▶ _Work item_: Only the lines from the start of the entries through the line with "X-ray reflectivity of" are wanted; please output them exactly.

▶ _Data listing_:
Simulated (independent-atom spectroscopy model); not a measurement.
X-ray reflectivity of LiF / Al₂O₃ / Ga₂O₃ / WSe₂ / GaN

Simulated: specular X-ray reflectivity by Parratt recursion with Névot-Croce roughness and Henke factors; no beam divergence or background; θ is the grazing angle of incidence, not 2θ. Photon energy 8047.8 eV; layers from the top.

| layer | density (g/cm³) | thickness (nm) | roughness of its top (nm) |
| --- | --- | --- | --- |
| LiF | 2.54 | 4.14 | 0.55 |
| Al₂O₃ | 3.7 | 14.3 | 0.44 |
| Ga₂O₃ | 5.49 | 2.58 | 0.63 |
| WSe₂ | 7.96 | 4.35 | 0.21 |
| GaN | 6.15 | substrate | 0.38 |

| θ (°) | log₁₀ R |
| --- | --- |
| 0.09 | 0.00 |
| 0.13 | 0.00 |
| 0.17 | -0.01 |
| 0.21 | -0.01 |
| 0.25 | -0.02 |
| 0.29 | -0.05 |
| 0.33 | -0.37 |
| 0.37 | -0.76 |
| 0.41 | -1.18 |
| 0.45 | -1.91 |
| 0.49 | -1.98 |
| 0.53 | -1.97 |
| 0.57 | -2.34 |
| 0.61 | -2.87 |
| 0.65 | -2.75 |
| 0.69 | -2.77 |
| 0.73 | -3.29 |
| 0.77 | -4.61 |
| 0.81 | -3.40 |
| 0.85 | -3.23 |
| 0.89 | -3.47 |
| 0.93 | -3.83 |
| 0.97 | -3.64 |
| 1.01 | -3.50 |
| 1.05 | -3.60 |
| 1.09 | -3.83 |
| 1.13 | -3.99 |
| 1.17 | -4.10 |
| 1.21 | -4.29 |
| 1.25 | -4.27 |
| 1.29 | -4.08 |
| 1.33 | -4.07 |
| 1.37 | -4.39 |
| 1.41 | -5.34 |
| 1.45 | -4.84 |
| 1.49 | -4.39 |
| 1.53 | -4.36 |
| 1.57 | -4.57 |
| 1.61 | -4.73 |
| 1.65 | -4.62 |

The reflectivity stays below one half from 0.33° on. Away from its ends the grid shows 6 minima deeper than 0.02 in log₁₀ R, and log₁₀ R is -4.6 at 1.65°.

▶ _Answer box_:
Simulated (independent-atom spectroscopy model); not a measurement.
X-ray reflectivity of LiF / Al₂O₃ / Ga₂O₃ / WSe₂ / GaN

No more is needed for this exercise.